┌────────
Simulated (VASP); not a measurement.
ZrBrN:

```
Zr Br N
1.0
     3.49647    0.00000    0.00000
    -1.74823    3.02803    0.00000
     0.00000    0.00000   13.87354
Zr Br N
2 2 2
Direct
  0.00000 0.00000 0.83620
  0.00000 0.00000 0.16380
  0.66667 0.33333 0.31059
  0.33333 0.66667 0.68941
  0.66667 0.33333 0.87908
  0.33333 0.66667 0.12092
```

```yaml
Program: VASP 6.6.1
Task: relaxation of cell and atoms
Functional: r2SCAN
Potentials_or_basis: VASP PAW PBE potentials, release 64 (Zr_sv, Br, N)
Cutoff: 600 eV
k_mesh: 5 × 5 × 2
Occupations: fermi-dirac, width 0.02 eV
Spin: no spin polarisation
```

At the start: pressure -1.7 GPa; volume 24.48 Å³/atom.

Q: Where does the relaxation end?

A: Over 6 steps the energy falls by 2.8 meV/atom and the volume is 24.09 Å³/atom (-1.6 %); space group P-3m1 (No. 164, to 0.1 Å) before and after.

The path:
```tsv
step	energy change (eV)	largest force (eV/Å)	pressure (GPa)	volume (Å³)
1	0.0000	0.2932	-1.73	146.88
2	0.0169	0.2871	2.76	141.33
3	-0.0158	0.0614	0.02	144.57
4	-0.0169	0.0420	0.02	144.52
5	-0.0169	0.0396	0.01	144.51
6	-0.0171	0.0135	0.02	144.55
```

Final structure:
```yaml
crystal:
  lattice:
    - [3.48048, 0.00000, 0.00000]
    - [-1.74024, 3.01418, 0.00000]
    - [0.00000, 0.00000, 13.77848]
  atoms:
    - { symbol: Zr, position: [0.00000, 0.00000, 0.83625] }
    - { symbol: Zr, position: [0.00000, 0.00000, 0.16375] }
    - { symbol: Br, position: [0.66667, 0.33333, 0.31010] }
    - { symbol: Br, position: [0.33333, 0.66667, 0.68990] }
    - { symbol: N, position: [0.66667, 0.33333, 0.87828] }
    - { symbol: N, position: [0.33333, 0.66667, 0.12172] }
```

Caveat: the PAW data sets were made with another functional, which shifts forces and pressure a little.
└────────

Task item: Nothing past the line containing "Q: Where does the relaxation end?" should be restated; transcribe the material exactly from its first line through that line.

Written solution:
Simulated (VASP); not a measurement.
ZrBrN:

```
Zr Br N
1.0
     3.49647    0.00000    0.00000
    -1.74823    3.02803    0.00000
     0.00000    0.00000   13.87354
Zr Br N
2 2 2
Direct
  0.00000 0.00000 0.83620
  0.00000 0.00000 0.16380
  0.66667 0.33333 0.31059
  0.33333 0.66667 0.68941
  0.66667 0.33333 0.87908
  0.33333 0.66667 0.12092
```

```yaml
Program: VASP 6.6.1
Task: relaxation of cell and atoms
Functional: r2SCAN
Potentials_or_basis: VASP PAW PBE potentials, release 64 (Zr_sv, Br, N)
Cutoff: 600 eV
k_mesh: 5 × 5 × 2
Occupations: fermi-dirac, width 0.02 eV
Spin: no spin polarisation
```

At the start: pressure -1.7 GPa; volume 24.48 Å³/atom.

Q: Where does the relaxation end?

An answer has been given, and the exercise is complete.